------------------------------------------------------------------------

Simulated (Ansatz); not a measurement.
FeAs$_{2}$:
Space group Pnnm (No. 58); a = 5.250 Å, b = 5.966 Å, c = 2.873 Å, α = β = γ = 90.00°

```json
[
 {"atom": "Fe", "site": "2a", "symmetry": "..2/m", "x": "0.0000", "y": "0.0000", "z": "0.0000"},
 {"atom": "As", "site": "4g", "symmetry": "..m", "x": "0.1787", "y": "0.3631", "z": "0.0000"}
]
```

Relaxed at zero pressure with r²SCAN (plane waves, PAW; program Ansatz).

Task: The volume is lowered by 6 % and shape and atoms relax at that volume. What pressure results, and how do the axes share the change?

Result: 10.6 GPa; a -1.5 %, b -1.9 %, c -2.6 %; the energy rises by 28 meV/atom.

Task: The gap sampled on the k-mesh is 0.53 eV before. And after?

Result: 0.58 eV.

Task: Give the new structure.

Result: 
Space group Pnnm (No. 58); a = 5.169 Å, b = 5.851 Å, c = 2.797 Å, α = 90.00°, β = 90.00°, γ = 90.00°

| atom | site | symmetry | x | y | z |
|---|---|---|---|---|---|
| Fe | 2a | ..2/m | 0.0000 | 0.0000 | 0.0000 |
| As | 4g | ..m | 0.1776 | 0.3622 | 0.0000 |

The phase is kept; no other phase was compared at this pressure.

------------------------------------------------------------------------

◆ ASSIGNMENT
Transcribe only, please, the lines from the first line of the records through the line with "Task: The volume". Both of those lines are included.

◆ RESPONSE
Simulated (Ansatz); not a measurement.
FeAs$_{2}$:
Space group Pnnm (No. 58); a = 5.250 Å, b = 5.966 Å, c = 2.873 Å, α = β = γ = 90.00°

```json
[
 {"atom": "Fe", "site": "2a", "symmetry": "..2/m", "x": "0.0000", "y": "0.0000", "z": "0.0000"},
 {"atom": "As", "site": "4g", "symmetry": "..m", "x": "0.1787", "y": "0.3631", "z": "0.0000"}
]
```

Relaxed at zero pressure with r²SCAN (plane waves, PAW; program Ansatz).

Task: The volume is lowered by 6 % and shape and atoms relax at that volume. What pressure results, and how do the axes share the change?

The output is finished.